— Action item —
All of the entries must be duplicated exactly.

———

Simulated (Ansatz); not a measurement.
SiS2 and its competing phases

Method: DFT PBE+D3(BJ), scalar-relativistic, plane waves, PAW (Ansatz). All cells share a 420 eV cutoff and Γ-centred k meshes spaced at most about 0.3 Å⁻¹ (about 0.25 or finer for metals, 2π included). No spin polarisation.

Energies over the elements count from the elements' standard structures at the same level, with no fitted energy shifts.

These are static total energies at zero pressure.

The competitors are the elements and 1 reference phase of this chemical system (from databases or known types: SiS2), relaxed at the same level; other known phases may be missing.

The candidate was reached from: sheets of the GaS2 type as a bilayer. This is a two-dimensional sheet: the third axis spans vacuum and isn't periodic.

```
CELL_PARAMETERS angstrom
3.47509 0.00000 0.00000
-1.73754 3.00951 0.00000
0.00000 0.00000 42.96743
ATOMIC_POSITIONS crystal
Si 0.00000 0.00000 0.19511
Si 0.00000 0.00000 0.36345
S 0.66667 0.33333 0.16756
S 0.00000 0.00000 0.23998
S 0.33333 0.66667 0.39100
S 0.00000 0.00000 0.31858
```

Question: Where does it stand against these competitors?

———

— Written response —
Simulated (Ansatz); not a measurement.
SiS2 and its competing phases

Method: DFT PBE+D3(BJ), scalar-relativistic, plane waves, PAW (Ansatz). All cells share a 420 eV cutoff and Γ-centred k meshes spaced at most about 0.3 Å⁻¹ (about 0.25 or finer for metals, 2π included). No spin polarisation.

Energies over the elements count from the elements' standard structures at the same level, with no fitted energy shifts.

These are static total energies at zero pressure.

The competitors are the elements and 1 reference phase of this chemical system (from databases or known types: SiS2), relaxed at the same level; other known phases may be missing.

The candidate was reached from: sheets of the GaS2 type as a bilayer. This is a two-dimensional sheet: the third axis spans vacuum and isn't periodic.

```
CELL_PARAMETERS angstrom
3.47509 0.00000 0.00000
-1.73754 3.00951 0.00000
0.00000 0.00000 42.96743
ATOMIC_POSITIONS crystal
Si 0.00000 0.00000 0.19511
Si 0.00000 0.00000 0.36345
S 0.66667 0.33333 0.16756
S 0.00000 0.00000 0.23998
S 0.33333 0.66667 0.39100
S 0.00000 0.00000 0.31858
```

Question: Where does it stand against these competitors?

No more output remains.